+++++

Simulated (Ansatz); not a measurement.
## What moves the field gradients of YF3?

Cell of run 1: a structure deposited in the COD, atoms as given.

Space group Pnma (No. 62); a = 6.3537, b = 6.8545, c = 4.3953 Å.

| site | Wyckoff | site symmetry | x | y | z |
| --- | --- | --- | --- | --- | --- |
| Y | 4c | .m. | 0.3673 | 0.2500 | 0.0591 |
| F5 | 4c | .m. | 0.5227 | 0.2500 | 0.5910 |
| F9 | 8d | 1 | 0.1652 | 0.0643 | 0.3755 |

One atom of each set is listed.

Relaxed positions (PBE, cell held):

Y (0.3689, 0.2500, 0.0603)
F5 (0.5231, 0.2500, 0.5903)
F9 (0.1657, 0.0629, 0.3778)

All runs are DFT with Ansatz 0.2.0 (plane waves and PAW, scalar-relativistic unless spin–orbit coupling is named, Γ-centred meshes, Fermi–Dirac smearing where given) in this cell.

+++++

> _Work item_
Between the first line of the entries above and the line with "F9 (0.1657, 0.0629, 0.3778)", both included, copy every line exactly and nothing outside that range.

> _Answer box_
Simulated (Ansatz); not a measurement.
## What moves the field gradients of YF3?

Cell of run 1: a structure deposited in the COD, atoms as given.

Space group Pnma (No. 62); a = 6.3537, b = 6.8545, c = 4.3953 Å.

| site | Wyckoff | site symmetry | x | y | z |
| --- | --- | --- | --- | --- | --- |
| Y | 4c | .m. | 0.3673 | 0.2500 | 0.0591 |
| F5 | 4c | .m. | 0.5227 | 0.2500 | 0.5910 |
| F9 | 8d | 1 | 0.1652 | 0.0643 | 0.3755 |

One atom of each set is listed.

Relaxed positions (PBE, cell held):

Y (0.3689, 0.2500, 0.0603)
F5 (0.5231, 0.2500, 0.5903)
F9 (0.1657, 0.0629, 0.3778)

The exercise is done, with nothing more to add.